> Recorded information
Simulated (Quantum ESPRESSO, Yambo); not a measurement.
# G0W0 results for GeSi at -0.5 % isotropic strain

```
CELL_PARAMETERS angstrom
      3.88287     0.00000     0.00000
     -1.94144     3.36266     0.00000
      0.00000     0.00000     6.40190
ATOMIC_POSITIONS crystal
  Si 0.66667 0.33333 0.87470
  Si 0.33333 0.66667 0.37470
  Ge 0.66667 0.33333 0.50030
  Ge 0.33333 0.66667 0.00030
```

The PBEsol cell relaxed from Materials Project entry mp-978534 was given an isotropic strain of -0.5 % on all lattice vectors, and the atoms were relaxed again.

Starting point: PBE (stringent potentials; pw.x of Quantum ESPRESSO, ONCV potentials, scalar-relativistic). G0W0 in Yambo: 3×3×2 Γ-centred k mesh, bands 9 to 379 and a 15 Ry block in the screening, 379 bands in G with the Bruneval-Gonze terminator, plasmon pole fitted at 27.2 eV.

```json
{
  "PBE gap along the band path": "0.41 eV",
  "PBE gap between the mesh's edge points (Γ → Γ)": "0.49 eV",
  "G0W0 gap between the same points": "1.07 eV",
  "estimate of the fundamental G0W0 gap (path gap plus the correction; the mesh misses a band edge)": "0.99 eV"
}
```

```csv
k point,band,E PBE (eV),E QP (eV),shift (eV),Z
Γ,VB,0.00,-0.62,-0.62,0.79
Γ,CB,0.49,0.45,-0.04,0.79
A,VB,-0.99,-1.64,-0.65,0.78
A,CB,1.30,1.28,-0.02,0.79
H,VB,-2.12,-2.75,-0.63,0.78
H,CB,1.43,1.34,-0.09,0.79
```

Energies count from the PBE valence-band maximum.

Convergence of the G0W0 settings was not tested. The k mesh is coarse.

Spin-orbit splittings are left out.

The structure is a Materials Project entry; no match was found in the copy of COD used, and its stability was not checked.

> Brief
Going down from the first line of the entries above, restate each line word for word until the line holding "The PBEsol cell" is done.

> Your solution
Simulated (Quantum ESPRESSO, Yambo); not a measurement.
# G0W0 results for GeSi at -0.5 % isotropic strain

```
CELL_PARAMETERS angstrom
      3.88287     0.00000     0.00000
     -1.94144     3.36266     0.00000
      0.00000     0.00000     6.40190
ATOMIC_POSITIONS crystal
  Si 0.66667 0.33333 0.87470
  Si 0.33333 0.66667 0.37470
  Ge 0.66667 0.33333 0.50030
  Ge 0.33333 0.66667 0.00030
```

The PBEsol cell relaxed from Materials Project entry mp-978534 was given an isotropic strain of -0.5 % on all lattice vectors, and the atoms were relaxed again.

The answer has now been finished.